[[ DATA EXTRACTS, beginning ]]
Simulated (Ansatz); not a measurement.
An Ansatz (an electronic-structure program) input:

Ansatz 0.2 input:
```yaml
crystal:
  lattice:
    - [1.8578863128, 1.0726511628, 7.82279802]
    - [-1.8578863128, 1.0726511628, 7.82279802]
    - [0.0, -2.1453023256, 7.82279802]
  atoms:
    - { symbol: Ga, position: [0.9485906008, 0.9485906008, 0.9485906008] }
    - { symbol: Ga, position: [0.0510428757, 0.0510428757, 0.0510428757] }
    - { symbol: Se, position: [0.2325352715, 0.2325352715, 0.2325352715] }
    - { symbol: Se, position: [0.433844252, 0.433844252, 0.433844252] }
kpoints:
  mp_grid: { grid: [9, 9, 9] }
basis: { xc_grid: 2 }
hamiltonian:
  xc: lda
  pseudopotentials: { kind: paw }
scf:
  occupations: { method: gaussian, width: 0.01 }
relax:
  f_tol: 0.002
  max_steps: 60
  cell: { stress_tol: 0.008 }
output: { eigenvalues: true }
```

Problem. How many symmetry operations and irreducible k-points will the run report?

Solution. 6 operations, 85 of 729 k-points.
[[ DATA EXTRACTS, end ]]

ACTION ITEM | Up to and including the line that contains "Problem. How many", restate each line of the material above word for word, beginning with its first line.

WORKED SOLUTION |
Simulated (Ansatz); not a measurement.
An Ansatz (an electronic-structure program) input:

Ansatz 0.2 input:
```yaml
crystal:
  lattice:
    - [1.8578863128, 1.0726511628, 7.82279802]
    - [-1.8578863128, 1.0726511628, 7.82279802]
    - [0.0, -2.1453023256, 7.82279802]
  atoms:
    - { symbol: Ga, position: [0.9485906008, 0.9485906008, 0.9485906008] }
    - { symbol: Ga, position: [0.0510428757, 0.0510428757, 0.0510428757] }
    - { symbol: Se, position: [0.2325352715, 0.2325352715, 0.2325352715] }
    - { symbol: Se, position: [0.433844252, 0.433844252, 0.433844252] }
kpoints:
  mp_grid: { grid: [9, 9, 9] }
basis: { xc_grid: 2 }
hamiltonian:
  xc: lda
  pseudopotentials: { kind: paw }
scf:
  occupations: { method: gaussian, width: 0.01 }
relax:
  f_tol: 0.002
  max_steps: 60
  cell: { stress_tol: 0.008 }
output: { eigenvalues: true }
```

Problem. How many symmetry operations and irreducible k-points will the run report?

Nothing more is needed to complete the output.